Action item:
Retype the listing that follows, exactly as written.

─── Supplied material
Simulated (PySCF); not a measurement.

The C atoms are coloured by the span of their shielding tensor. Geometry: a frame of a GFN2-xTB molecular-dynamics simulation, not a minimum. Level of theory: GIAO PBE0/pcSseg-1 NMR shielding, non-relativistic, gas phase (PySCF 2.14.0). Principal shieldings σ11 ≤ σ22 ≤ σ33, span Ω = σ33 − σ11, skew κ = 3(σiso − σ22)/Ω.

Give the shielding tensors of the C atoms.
──────

Problem solution:
Simulated (PySCF); not a measurement.

The C atoms are coloured by the span of their shielding tensor. Geometry: a frame of a GFN2-xTB molecular-dynamics simulation, not a minimum. Level of theory: GIAO PBE0/pcSseg-1 NMR shielding, non-relativistic, gas phase (PySCF 2.14.0). Principal shieldings σ11 ≤ σ22 ≤ σ33, span Ω = σ33 − σ11, skew κ = 3(σiso − σ22)/Ω.

Give the shielding tensors of the C atoms.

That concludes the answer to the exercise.